Assigned task: The lines below are to be quoted exactly, from the first through the one that contains "A structure of".

- - -

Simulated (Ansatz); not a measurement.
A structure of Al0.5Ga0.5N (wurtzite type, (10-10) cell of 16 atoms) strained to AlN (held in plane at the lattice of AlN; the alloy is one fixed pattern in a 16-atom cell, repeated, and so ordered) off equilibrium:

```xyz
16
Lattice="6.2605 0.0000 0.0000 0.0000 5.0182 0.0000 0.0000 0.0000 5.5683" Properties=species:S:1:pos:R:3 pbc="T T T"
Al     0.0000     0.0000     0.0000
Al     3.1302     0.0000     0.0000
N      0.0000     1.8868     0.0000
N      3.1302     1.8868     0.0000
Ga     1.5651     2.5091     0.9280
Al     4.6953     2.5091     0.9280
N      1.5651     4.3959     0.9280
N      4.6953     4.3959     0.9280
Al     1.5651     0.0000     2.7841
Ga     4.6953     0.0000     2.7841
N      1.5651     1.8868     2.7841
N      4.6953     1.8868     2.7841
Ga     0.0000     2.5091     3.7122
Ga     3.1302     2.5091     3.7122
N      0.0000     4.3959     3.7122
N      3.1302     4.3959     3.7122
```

- - -

Response box:
Simulated (Ansatz); not a measurement.
A structure of Al0.5Ga0.5N (wurtzite type, (10-10) cell of 16 atoms) strained to AlN (held in plane at the lattice of AlN; the alloy is one fixed pattern in a 16-atom cell, repeated, and so ordered) off equilibrium:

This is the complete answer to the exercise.